Work instruction » In the data below, find the line that contains "The task, for" and the line that contains "### Step 1. The system as given". Copy both, plus every line between them, exactly.

Material shown »
▼▼▼
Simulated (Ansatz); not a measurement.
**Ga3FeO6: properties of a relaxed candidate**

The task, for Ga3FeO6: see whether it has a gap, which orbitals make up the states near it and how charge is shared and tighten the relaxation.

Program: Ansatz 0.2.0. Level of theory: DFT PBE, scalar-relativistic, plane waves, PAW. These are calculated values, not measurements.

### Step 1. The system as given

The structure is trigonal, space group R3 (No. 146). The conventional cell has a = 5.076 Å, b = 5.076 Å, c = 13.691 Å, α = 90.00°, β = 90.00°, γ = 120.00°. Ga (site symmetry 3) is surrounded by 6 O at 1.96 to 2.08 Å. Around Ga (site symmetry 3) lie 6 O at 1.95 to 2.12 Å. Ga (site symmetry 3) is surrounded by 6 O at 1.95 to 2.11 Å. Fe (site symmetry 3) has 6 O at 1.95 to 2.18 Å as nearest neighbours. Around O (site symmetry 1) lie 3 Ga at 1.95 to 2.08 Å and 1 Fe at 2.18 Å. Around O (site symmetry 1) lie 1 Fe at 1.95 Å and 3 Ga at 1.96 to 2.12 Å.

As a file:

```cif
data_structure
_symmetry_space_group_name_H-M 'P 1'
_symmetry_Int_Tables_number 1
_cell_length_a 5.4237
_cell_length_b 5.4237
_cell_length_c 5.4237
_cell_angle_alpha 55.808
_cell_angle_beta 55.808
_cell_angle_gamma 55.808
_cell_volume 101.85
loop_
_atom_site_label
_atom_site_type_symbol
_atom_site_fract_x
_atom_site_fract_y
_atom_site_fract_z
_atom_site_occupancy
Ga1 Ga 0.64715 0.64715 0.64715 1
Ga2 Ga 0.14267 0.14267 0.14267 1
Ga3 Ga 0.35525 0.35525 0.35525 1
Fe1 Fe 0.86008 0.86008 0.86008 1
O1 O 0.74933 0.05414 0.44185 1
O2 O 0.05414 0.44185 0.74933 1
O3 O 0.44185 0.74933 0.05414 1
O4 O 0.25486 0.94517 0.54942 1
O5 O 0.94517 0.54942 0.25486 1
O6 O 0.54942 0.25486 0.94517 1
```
▲▲▲

Answer area »
The task, for Ga3FeO6: see whether it has a gap, which orbitals make up the states near it and how charge is shared and tighten the relaxation.

Program: Ansatz 0.2.0. Level of theory: DFT PBE, scalar-relativistic, plane waves, PAW. These are calculated values, not measurements.

### Step 1. The system as given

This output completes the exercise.